Assignment: Copy exactly, please, the lines of the data from its start through the line containing "A: The band".

Entries shown:
________

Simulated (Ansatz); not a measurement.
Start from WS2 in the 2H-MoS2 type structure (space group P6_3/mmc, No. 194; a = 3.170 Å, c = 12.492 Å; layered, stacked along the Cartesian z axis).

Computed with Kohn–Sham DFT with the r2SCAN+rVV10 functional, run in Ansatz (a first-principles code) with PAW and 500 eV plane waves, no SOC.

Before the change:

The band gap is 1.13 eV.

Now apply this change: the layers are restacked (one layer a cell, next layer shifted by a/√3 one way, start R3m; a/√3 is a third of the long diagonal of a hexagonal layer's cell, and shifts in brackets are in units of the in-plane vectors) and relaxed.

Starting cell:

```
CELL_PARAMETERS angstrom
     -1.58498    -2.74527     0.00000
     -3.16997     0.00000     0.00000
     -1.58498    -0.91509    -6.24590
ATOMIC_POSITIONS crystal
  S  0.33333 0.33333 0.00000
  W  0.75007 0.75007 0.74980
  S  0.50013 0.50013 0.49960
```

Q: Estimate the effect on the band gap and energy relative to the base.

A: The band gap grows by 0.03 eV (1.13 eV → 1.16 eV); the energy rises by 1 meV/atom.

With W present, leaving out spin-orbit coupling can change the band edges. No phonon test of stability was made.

________

Exercise response:
Simulated (Ansatz); not a measurement.
Start from WS2 in the 2H-MoS2 type structure (space group P6_3/mmc, No. 194; a = 3.170 Å, c = 12.492 Å; layered, stacked along the Cartesian z axis).

Computed with Kohn–Sham DFT with the r2SCAN+rVV10 functional, run in Ansatz (a first-principles code) with PAW and 500 eV plane waves, no SOC.

Before the change:

The band gap is 1.13 eV.

Now apply this change: the layers are restacked (one layer a cell, next layer shifted by a/√3 one way, start R3m; a/√3 is a third of the long diagonal of a hexagonal layer's cell, and shifts in brackets are in units of the in-plane vectors) and relaxed.

Starting cell:

```
CELL_PARAMETERS angstrom
     -1.58498    -2.74527     0.00000
     -3.16997     0.00000     0.00000
     -1.58498    -0.91509    -6.24590
ATOMIC_POSITIONS crystal
  S  0.33333 0.33333 0.00000
  W  0.75007 0.75007 0.74980
  S  0.50013 0.50013 0.49960
```

Q: Estimate the effect on the band gap and energy relative to the base.

A: The band gap grows by 0.03 eV (1.13 eV → 1.16 eV); the energy rises by 1 meV/atom.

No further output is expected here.